**Work item**
Word for word, restate each of the records below.

=== Extracted material ===
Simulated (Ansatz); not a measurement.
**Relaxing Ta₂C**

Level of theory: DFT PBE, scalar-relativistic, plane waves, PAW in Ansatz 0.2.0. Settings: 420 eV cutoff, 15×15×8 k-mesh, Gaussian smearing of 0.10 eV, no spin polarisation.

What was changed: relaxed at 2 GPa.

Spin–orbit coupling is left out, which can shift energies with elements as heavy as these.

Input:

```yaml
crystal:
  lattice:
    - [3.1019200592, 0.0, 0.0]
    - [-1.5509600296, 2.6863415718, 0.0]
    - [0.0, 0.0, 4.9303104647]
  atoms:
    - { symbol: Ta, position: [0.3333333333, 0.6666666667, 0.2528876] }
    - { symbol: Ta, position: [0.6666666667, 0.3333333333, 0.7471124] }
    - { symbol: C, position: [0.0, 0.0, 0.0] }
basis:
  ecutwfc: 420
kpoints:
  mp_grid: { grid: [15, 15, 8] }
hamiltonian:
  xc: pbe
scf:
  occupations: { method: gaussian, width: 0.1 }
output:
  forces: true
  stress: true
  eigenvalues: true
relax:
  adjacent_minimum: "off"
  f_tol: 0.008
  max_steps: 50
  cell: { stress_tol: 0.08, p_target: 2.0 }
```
===

**Written reply**
Simulated (Ansatz); not a measurement.
**Relaxing Ta₂C**

Level of theory: DFT PBE, scalar-relativistic, plane waves, PAW in Ansatz 0.2.0. Settings: 420 eV cutoff, 15×15×8 k-mesh, Gaussian smearing of 0.10 eV, no spin polarisation.

What was changed: relaxed at 2 GPa.

Spin–orbit coupling is left out, which can shift energies with elements as heavy as these.

Input:

```yaml
crystal:
  lattice:
    - [3.1019200592, 0.0, 0.0]
    - [-1.5509600296, 2.6863415718, 0.0]
    - [0.0, 0.0, 4.9303104647]
  atoms:
    - { symbol: Ta, position: [0.3333333333, 0.6666666667, 0.2528876] }
    - { symbol: Ta, position: [0.6666666667, 0.3333333333, 0.7471124] }
    - { symbol: C, position: [0.0, 0.0, 0.0] }
basis:
  ecutwfc: 420
kpoints:
  mp_grid: { grid: [15, 15, 8] }
hamiltonian:
  xc: pbe
scf:
  occupations: { method: gaussian, width: 0.1 }
output:
  forces: true
  stress: true
  eigenvalues: true
relax:
  adjacent_minimum: "off"
  f_tol: 0.008
  max_steps: 50
  cell: { stress_tol: 0.08, p_target: 2.0 }
```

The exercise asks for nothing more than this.